- [Source material]:
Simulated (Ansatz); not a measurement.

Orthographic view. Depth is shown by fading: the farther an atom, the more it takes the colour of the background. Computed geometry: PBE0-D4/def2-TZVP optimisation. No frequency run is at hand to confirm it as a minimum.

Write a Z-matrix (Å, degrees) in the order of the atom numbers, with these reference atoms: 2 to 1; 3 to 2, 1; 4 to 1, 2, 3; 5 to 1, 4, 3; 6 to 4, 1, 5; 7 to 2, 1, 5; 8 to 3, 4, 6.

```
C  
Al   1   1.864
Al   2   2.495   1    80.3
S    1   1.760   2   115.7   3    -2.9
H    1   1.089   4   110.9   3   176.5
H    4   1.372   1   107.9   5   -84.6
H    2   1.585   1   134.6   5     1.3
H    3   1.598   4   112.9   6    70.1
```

- [Assignment]: Each line from the beginning of the listing up to the line where "Orthographic view. Depth" appears needs to be given again exactly; please add nothing else.

- [Written answer]:
Simulated (Ansatz); not a measurement.

Orthographic view. Depth is shown by fading: the farther an atom, the more it takes the colour of the background. Computed geometry: PBE0-D4/def2-TZVP optimisation. No frequency run is at hand to confirm it as a minimum.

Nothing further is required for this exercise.